Supplied records START

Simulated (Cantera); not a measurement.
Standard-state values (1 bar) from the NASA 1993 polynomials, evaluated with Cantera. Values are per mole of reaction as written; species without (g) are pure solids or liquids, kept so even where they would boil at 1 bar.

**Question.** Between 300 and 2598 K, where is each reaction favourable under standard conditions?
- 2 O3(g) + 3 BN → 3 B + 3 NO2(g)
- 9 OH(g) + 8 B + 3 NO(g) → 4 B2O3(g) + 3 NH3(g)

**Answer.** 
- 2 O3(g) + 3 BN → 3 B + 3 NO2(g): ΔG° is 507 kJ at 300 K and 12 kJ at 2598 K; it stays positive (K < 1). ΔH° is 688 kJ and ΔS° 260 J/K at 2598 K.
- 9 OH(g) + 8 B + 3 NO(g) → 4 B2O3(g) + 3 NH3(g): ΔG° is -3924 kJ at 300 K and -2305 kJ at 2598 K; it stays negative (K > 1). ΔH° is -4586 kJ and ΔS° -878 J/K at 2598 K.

Supplied records END

▶ **Assigned task**: Word for word, restate all of the data shown above.

▶ **Answer box**:
Simulated (Cantera); not a measurement.
Standard-state values (1 bar) from the NASA 1993 polynomials, evaluated with Cantera. Values are per mole of reaction as written; species without (g) are pure solids or liquids, kept so even where they would boil at 1 bar.

**Question.** Between 300 and 2598 K, where is each reaction favourable under standard conditions?
- 2 O3(g) + 3 BN → 3 B + 3 NO2(g)
- 9 OH(g) + 8 B + 3 NO(g) → 4 B2O3(g) + 3 NH3(g)

**Answer.** 
- 2 O3(g) + 3 BN → 3 B + 3 NO2(g): ΔG° is 507 kJ at 300 K and 12 kJ at 2598 K; it stays positive (K < 1). ΔH° is 688 kJ and ΔS° 260 J/K at 2598 K.
- 9 OH(g) + 8 B + 3 NO(g) → 4 B2O3(g) + 3 NH3(g): ΔG° is -3924 kJ at 300 K and -2305 kJ at 2598 K; it stays negative (K > 1). ΔH° is -4586 kJ and ΔS° -878 J/K at 2598 K.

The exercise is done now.